Write out every entry exactly as it appears.

+ + + +

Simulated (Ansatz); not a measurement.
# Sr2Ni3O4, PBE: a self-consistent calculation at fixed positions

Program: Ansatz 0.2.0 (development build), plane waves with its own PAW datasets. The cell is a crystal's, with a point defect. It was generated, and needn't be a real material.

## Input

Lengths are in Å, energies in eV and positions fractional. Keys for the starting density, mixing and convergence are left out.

+ + + +

» **TASK ANSWER**
Simulated (Ansatz); not a measurement.
# Sr2Ni3O4, PBE: a self-consistent calculation at fixed positions

Program: Ansatz 0.2.0 (development build), plane waves with its own PAW datasets. The cell is a crystal's, with a point defect. It was generated, and needn't be a real material.

## Input

Lengths are in Å, energies in eV and positions fractional. Keys for the starting density, mixing and convergence are left out.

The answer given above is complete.